------------------------------------------------

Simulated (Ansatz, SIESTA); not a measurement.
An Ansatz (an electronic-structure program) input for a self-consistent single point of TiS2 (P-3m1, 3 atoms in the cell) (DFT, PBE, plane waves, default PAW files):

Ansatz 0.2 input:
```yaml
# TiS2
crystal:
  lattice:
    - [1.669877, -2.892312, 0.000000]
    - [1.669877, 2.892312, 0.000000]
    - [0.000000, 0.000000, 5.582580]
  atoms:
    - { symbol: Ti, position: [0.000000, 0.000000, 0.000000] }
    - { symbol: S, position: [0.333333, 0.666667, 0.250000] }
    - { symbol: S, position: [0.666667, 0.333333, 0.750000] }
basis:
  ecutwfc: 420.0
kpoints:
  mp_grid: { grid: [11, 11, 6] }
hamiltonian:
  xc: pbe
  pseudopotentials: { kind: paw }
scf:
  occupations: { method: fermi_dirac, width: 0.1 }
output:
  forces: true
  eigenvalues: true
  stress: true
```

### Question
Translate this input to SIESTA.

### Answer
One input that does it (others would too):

------------------------------------------------

§ **Work order**
Copy the data word for word.

§ **Exercise solution**
Simulated (Ansatz, SIESTA); not a measurement.
An Ansatz (an electronic-structure program) input for a self-consistent single point of TiS2 (P-3m1, 3 atoms in the cell) (DFT, PBE, plane waves, default PAW files):

Ansatz 0.2 input:
```yaml
# TiS2
crystal:
  lattice:
    - [1.669877, -2.892312, 0.000000]
    - [1.669877, 2.892312, 0.000000]
    - [0.000000, 0.000000, 5.582580]
  atoms:
    - { symbol: Ti, position: [0.000000, 0.000000, 0.000000] }
    - { symbol: S, position: [0.333333, 0.666667, 0.250000] }
    - { symbol: S, position: [0.666667, 0.333333, 0.750000] }
basis:
  ecutwfc: 420.0
kpoints:
  mp_grid: { grid: [11, 11, 6] }
hamiltonian:
  xc: pbe
  pseudopotentials: { kind: paw }
scf:
  occupations: { method: fermi_dirac, width: 0.1 }
output:
  forces: true
  eigenvalues: true
  stress: true
```

### Question
Translate this input to SIESTA.

### Answer
One input that does it (others would too):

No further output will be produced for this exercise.